= ACTIVITY =
Reproduce word for word the lines between those holding "Candidate steps break" and "- OH + H₃C–CH=O: search", inclusive, and nothing else from the data below.

((

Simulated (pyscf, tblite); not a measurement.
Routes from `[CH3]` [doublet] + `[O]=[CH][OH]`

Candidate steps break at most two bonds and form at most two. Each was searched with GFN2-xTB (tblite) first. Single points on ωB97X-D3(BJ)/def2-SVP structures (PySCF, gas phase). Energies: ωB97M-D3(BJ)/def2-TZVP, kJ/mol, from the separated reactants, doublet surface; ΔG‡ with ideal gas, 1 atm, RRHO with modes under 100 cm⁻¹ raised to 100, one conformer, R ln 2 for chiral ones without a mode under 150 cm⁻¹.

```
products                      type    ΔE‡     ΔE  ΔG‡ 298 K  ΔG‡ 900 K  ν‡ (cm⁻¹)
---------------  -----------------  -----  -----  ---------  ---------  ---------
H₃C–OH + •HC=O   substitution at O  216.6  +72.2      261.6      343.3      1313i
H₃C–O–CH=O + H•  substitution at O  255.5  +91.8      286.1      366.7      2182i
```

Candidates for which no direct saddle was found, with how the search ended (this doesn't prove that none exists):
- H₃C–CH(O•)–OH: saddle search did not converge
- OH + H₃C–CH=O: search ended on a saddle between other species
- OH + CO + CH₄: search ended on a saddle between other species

))

= RESPONSE AREA =
Candidate steps break at most two bonds and form at most two. Each was searched with GFN2-xTB (tblite) first. Single points on ωB97X-D3(BJ)/def2-SVP structures (PySCF, gas phase). Energies: ωB97M-D3(BJ)/def2-TZVP, kJ/mol, from the separated reactants, doublet surface; ΔG‡ with ideal gas, 1 atm, RRHO with modes under 100 cm⁻¹ raised to 100, one conformer, R ln 2 for chiral ones without a mode under 150 cm⁻¹.

```
products                      type    ΔE‡     ΔE  ΔG‡ 298 K  ΔG‡ 900 K  ν‡ (cm⁻¹)
---------------  -----------------  -----  -----  ---------  ---------  ---------
H₃C–OH + •HC=O   substitution at O  216.6  +72.2      261.6      343.3      1313i
H₃C–O–CH=O + H•  substitution at O  255.5  +91.8      286.1      366.7      2182i
```

Candidates for which no direct saddle was found, with how the search ended (this doesn't prove that none exists):
- H₃C–CH(O•)–OH: saddle search did not converge
- OH + H₃C–CH=O: search ended on a saddle between other species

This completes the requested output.